* **EXERCISE**: All of the records are to be copied out exactly, with nothing left out.

--- START ---
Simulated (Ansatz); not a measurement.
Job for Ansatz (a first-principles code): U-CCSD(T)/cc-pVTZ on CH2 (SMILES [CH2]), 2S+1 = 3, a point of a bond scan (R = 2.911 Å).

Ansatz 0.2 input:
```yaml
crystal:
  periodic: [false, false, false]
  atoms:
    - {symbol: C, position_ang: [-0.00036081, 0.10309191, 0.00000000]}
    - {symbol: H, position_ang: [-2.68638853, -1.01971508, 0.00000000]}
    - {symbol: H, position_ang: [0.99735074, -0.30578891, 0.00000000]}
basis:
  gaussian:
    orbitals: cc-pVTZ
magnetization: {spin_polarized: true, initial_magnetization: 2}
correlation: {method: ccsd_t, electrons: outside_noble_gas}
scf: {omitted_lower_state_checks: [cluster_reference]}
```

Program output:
--- END ---

* **EXERCISE RESULT**:
Simulated (Ansatz); not a measurement.
Job for Ansatz (a first-principles code): U-CCSD(T)/cc-pVTZ on CH2 (SMILES [CH2]), 2S+1 = 3, a point of a bond scan (R = 2.911 Å).

Ansatz 0.2 input:
```yaml
crystal:
  periodic: [false, false, false]
  atoms:
    - {symbol: C, position_ang: [-0.00036081, 0.10309191, 0.00000000]}
    - {symbol: H, position_ang: [-2.68638853, -1.01971508, 0.00000000]}
    - {symbol: H, position_ang: [0.99735074, -0.30578891, 0.00000000]}
basis:
  gaussian:
    orbitals: cc-pVTZ
magnetization: {spin_polarized: true, initial_magnetization: 2}
correlation: {method: ccsd_t, electrons: outside_noble_gas}
scf: {omitted_lower_state_checks: [cluster_reference]}
```

Program output:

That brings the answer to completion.